____ Stored data
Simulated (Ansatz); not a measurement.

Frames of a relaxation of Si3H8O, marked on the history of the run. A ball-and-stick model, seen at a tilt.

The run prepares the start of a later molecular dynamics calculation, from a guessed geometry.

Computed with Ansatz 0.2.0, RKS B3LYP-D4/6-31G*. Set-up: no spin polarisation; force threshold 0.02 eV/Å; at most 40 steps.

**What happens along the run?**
________

[Assignment] With the line holding "Frames of a" as the first and the line holding "Computed with Ansatz" as the last, please transcribe exactly the lines of the material above in that range and nothing else.

[Worked solution]
Frames of a relaxation of Si3H8O, marked on the history of the run. A ball-and-stick model, seen at a tilt.

The run prepares the start of a later molecular dynamics calculation, from a guessed geometry.

Computed with Ansatz 0.2.0, RKS B3LYP-D4/6-31G*. Set-up: no spin polarisation; force threshold 0.02 eV/Å; at most 40 steps.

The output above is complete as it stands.